> Records shown
--
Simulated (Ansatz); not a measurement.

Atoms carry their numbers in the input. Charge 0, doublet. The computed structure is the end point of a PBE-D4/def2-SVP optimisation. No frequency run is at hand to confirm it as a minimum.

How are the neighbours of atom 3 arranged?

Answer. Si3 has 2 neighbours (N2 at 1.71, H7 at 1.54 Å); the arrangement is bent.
--

> Work task
Only the lines above from the one with "Atoms carry their" through the one with "How are the neighbours of atom 3 arranged?" should be duplicated, character for character.

> Task solution
Atoms carry their numbers in the input. Charge 0, doublet. The computed structure is the end point of a PBE-D4/def2-SVP optimisation. No frequency run is at hand to confirm it as a minimum.

How are the neighbours of atom 3 arranged?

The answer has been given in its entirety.